BRIEF:
From the entries that follow, copy exactly the lines beginning at the line holding "Simulated with tblite" and continuing through the line holding "Space group P-4m2".

GIVEN ENTRIES:
◆ ◆ ◆ ◆ ◆

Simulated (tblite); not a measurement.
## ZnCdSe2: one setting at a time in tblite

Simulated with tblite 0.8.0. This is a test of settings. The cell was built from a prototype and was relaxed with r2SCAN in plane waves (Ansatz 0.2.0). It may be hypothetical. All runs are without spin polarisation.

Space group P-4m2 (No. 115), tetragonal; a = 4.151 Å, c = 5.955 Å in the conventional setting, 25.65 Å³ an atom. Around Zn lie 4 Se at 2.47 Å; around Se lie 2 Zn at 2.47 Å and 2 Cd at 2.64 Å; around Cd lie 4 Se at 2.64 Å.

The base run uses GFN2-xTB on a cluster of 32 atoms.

◆ ◆ ◆ ◆ ◆

YOUR SOLUTION:
Simulated with tblite 0.8.0. This is a test of settings. The cell was built from a prototype and was relaxed with r2SCAN in plane waves (Ansatz 0.2.0). It may be hypothetical. All runs are without spin polarisation.

Space group P-4m2 (No. 115), tetragonal; a = 4.151 Å, c = 5.955 Å in the conventional setting, 25.65 Å³ an atom. Around Zn lie 4 Se at 2.47 Å; around Se lie 2 Zn at 2.47 Å and 2 Cd at 2.64 Å; around Cd lie 4 Se at 2.64 Å.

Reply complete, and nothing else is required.